---------------

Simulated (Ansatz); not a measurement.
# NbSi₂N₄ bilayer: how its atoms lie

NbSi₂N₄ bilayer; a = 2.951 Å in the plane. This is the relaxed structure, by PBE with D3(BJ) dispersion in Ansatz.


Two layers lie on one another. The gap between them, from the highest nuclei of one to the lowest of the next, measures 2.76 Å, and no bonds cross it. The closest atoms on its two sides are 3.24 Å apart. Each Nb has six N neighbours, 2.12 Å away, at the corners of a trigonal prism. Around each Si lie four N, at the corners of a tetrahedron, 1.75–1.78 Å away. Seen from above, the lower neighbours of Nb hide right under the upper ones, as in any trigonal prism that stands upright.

---------------

*Requirement*.
Give back the whole listing. Match it exactly.

*Response area*.
Simulated (Ansatz); not a measurement.
# NbSi₂N₄ bilayer: how its atoms lie

NbSi₂N₄ bilayer; a = 2.951 Å in the plane. This is the relaxed structure, by PBE with D3(BJ) dispersion in Ansatz.


Two layers lie on one another. The gap between them, from the highest nuclei of one to the lowest of the next, measures 2.76 Å, and no bonds cross it. The closest atoms on its two sides are 3.24 Å apart. Each Nb has six N neighbours, 2.12 Å away, at the corners of a trigonal prism. Around each Si lie four N, at the corners of a tetrahedron, 1.75–1.78 Å away. Seen from above, the lower neighbours of Nb hide right under the upper ones, as in any trigonal prism that stands upright.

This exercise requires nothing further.